Work instruction>
Give back an exact copy of the lines from the start of the material through the line bearing "Level of theory: Ansatz". Include both ends and nothing else.

Exercise data>
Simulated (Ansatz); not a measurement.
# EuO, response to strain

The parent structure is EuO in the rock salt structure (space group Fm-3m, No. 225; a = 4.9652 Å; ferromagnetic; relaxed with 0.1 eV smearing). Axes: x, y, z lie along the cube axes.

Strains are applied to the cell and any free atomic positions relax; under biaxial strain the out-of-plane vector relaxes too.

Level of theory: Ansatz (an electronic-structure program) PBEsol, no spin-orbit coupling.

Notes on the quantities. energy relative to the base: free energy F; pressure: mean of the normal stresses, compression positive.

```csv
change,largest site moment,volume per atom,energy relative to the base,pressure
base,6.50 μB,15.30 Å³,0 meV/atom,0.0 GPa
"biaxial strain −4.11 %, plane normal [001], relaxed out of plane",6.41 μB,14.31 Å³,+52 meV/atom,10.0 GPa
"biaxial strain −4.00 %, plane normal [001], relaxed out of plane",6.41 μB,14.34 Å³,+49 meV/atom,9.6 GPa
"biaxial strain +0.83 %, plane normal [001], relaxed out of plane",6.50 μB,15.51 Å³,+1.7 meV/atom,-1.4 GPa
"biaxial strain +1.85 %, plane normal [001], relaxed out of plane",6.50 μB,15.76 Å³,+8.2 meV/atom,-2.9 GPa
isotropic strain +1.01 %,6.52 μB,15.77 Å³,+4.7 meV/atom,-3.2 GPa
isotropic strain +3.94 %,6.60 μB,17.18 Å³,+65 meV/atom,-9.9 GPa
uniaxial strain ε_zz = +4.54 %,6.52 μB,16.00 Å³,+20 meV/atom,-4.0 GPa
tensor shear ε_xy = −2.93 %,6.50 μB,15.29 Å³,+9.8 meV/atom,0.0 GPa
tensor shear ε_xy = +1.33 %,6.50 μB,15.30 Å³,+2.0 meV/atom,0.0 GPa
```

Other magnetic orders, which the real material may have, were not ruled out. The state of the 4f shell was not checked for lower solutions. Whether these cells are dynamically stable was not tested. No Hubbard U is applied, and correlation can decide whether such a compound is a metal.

Written response>
Simulated (Ansatz); not a measurement.
# EuO, response to strain

The parent structure is EuO in the rock salt structure (space group Fm-3m, No. 225; a = 4.9652 Å; ferromagnetic; relaxed with 0.1 eV smearing). Axes: x, y, z lie along the cube axes.

Strains are applied to the cell and any free atomic positions relax; under biaxial strain the out-of-plane vector relaxes too.

Level of theory: Ansatz (an electronic-structure program) PBEsol, no spin-orbit coupling.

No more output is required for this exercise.